Print all the entries verbatim.

= Beginning of Section =
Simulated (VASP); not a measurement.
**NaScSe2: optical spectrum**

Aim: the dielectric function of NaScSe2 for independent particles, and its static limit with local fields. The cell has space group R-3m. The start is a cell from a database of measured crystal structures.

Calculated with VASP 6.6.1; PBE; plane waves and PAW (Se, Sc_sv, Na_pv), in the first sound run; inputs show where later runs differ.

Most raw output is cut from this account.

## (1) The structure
= End of Section =

**Written response:**
Simulated (VASP); not a measurement.
**NaScSe2: optical spectrum**

Aim: the dielectric function of NaScSe2 for independent particles, and its static limit with local fields. The cell has space group R-3m. The start is a cell from a database of measured crystal structures.

Calculated with VASP 6.6.1; PBE; plane waves and PAW (Se, Sc_sv, Na_pv), in the first sound run; inputs show where later runs differ.

Most raw output is cut from this account.

## (1) The structure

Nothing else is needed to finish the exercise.